■ **Work task**:
Would you please set down the entries below exactly as shown?

■ **Data section**:
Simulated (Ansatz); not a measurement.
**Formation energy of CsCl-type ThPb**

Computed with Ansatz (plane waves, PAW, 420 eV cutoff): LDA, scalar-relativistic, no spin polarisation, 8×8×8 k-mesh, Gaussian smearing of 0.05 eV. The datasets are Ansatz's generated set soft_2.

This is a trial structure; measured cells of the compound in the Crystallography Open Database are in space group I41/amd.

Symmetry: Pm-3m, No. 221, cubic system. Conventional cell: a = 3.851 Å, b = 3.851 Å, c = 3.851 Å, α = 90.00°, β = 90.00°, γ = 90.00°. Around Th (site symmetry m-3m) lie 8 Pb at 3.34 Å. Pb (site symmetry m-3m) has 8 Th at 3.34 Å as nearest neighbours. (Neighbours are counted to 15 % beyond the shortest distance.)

■ **Expected answer**:
Simulated (Ansatz); not a measurement.
**Formation energy of CsCl-type ThPb**

Computed with Ansatz (plane waves, PAW, 420 eV cutoff): LDA, scalar-relativistic, no spin polarisation, 8×8×8 k-mesh, Gaussian smearing of 0.05 eV. The datasets are Ansatz's generated set soft_2.

This is a trial structure; measured cells of the compound in the Crystallography Open Database are in space group I41/amd.

Symmetry: Pm-3m, No. 221, cubic system. Conventional cell: a = 3.851 Å, b = 3.851 Å, c = 3.851 Å, α = 90.00°, β = 90.00°, γ = 90.00°. Around Th (site symmetry m-3m) lie 8 Pb at 3.34 Å. Pb (site symmetry m-3m) has 8 Th at 3.34 Å as nearest neighbours. (Neighbours are counted to 15 % beyond the shortest distance.)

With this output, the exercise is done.